MATERIAL PROVIDED:
=== Begin Enclosure ===

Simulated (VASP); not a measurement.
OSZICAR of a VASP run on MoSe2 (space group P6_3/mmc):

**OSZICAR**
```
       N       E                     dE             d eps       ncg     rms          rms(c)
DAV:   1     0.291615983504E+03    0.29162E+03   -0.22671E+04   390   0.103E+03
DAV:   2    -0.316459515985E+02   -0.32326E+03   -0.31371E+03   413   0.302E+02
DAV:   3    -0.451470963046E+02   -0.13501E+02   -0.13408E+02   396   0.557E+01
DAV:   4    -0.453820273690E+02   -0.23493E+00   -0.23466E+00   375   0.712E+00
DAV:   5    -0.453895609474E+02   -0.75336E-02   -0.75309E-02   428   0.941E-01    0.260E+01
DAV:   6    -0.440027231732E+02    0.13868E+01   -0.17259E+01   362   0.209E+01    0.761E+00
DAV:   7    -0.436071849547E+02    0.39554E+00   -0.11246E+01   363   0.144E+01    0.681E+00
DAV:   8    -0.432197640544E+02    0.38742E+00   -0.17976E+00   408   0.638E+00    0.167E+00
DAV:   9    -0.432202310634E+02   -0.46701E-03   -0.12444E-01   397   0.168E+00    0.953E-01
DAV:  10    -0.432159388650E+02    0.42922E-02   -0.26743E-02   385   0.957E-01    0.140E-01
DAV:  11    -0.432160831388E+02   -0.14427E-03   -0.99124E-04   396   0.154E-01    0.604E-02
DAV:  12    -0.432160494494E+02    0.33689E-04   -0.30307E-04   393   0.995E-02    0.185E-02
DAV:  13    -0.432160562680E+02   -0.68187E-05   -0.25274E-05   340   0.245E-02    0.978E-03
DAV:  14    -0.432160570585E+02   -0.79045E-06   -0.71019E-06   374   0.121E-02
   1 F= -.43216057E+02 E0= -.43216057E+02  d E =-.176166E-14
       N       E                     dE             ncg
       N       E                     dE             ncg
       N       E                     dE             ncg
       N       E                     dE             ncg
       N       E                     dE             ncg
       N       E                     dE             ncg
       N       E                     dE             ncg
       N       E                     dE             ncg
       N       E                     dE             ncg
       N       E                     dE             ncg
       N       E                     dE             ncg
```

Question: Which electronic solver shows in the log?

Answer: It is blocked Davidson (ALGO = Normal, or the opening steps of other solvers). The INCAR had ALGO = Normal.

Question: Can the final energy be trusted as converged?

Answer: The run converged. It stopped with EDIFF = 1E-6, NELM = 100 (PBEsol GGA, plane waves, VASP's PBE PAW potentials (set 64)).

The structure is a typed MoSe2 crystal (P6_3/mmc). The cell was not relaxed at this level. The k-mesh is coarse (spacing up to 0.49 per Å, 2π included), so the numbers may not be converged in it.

=== End Enclosure ===

REQUIRED ACTION: Through the line that holds "Question: Can the", repeat the material above exactly, starting at its first line.

TASK OUTPUT:
Simulated (VASP); not a measurement.
OSZICAR of a VASP run on MoSe2 (space group P6_3/mmc):

**OSZICAR**
```
       N       E                     dE             d eps       ncg     rms          rms(c)
DAV:   1     0.291615983504E+03    0.29162E+03   -0.22671E+04   390   0.103E+03
DAV:   2    -0.316459515985E+02   -0.32326E+03   -0.31371E+03   413   0.302E+02
DAV:   3    -0.451470963046E+02   -0.13501E+02   -0.13408E+02   396   0.557E+01
DAV:   4    -0.453820273690E+02   -0.23493E+00   -0.23466E+00   375   0.712E+00
DAV:   5    -0.453895609474E+02   -0.75336E-02   -0.75309E-02   428   0.941E-01    0.260E+01
DAV:   6    -0.440027231732E+02    0.13868E+01   -0.17259E+01   362   0.209E+01    0.761E+00
DAV:   7    -0.436071849547E+02    0.39554E+00   -0.11246E+01   363   0.144E+01    0.681E+00
DAV:   8    -0.432197640544E+02    0.38742E+00   -0.17976E+00   408   0.638E+00    0.167E+00
DAV:   9    -0.432202310634E+02   -0.46701E-03   -0.12444E-01   397   0.168E+00    0.953E-01
DAV:  10    -0.432159388650E+02    0.42922E-02   -0.26743E-02   385   0.957E-01    0.140E-01
DAV:  11    -0.432160831388E+02   -0.14427E-03   -0.99124E-04   396   0.154E-01    0.604E-02
DAV:  12    -0.432160494494E+02    0.33689E-04   -0.30307E-04   393   0.995E-02    0.185E-02
DAV:  13    -0.432160562680E+02   -0.68187E-05   -0.25274E-05   340   0.245E-02    0.978E-03
DAV:  14    -0.432160570585E+02   -0.79045E-06   -0.71019E-06   374   0.121E-02
   1 F= -.43216057E+02 E0= -.43216057E+02  d E =-.176166E-14
       N       E                     dE             ncg
       N       E                     dE             ncg
       N       E                     dE             ncg
       N       E                     dE             ncg
       N       E                     dE             ncg
       N       E                     dE             ncg
       N       E                     dE             ncg
       N       E                     dE             ncg
       N       E                     dE             ncg
       N       E                     dE             ncg
       N       E                     dE             ncg
```

Question: Which electronic solver shows in the log?

Answer: It is blocked Davidson (ALGO = Normal, or the opening steps of other solvers). The INCAR had ALGO = Normal.

Question: Can the final energy be trusted as converged?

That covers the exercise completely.